-- REQUIRED ACTION --
Counting the line with "- Spin: not polarised" as the last one, copy out the lines of the data exactly from the first onward.

-- DATASET CONTENT --
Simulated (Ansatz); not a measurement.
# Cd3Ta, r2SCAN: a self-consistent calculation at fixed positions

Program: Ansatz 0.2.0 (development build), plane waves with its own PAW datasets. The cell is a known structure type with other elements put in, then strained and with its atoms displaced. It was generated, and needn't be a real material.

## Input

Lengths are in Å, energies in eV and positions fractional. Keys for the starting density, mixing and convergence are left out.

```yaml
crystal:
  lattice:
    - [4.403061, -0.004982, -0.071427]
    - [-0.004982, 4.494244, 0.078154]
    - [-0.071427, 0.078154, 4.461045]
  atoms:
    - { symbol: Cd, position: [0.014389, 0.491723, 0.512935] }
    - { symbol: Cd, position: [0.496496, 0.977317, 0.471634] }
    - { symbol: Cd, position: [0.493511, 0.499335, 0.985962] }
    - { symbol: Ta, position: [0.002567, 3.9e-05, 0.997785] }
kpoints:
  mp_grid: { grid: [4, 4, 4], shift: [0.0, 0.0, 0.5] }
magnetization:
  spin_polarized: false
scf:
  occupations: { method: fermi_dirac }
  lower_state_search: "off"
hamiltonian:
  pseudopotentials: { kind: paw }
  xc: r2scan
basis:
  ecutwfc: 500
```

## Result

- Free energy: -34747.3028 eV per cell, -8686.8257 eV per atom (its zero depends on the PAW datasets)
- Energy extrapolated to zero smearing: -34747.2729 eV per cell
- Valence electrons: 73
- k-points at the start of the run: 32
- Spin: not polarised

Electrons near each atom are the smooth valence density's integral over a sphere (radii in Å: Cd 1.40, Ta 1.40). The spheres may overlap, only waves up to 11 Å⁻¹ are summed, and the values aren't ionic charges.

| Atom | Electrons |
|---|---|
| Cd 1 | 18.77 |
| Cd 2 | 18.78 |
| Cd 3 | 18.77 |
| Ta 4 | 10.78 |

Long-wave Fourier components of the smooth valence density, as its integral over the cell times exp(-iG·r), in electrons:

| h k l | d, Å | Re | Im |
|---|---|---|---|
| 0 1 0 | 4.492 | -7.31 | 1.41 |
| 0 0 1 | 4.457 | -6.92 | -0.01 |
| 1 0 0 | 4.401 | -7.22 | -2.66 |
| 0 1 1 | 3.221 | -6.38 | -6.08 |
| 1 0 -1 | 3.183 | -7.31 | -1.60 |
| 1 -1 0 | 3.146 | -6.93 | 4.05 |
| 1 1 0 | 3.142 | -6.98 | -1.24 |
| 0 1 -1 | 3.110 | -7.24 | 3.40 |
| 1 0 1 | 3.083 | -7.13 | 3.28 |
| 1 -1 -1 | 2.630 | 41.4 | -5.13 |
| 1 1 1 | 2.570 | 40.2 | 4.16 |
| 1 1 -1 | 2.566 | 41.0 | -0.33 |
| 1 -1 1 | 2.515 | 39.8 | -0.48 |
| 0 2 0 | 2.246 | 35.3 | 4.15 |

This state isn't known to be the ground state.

-- RESPONSE --
Simulated (Ansatz); not a measurement.
# Cd3Ta, r2SCAN: a self-consistent calculation at fixed positions

Program: Ansatz 0.2.0 (development build), plane waves with its own PAW datasets. The cell is a known structure type with other elements put in, then strained and with its atoms displaced. It was generated, and needn't be a real material.

## Input

Lengths are in Å, energies in eV and positions fractional. Keys for the starting density, mixing and convergence are left out.

```yaml
crystal:
  lattice:
    - [4.403061, -0.004982, -0.071427]
    - [-0.004982, 4.494244, 0.078154]
    - [-0.071427, 0.078154, 4.461045]
  atoms:
    - { symbol: Cd, position: [0.014389, 0.491723, 0.512935] }
    - { symbol: Cd, position: [0.496496, 0.977317, 0.471634] }
    - { symbol: Cd, position: [0.493511, 0.499335, 0.985962] }
    - { symbol: Ta, position: [0.002567, 3.9e-05, 0.997785] }
kpoints:
  mp_grid: { grid: [4, 4, 4], shift: [0.0, 0.0, 0.5] }
magnetization:
  spin_polarized: false
scf:
  occupations: { method: fermi_dirac }
  lower_state_search: "off"
hamiltonian:
  pseudopotentials: { kind: paw }
  xc: r2scan
basis:
  ecutwfc: 500
```

## Result

- Free energy: -34747.3028 eV per cell, -8686.8257 eV per atom (its zero depends on the PAW datasets)
- Energy extrapolated to zero smearing: -34747.2729 eV per cell
- Valence electrons: 73
- k-points at the start of the run: 32
- Spin: not polarised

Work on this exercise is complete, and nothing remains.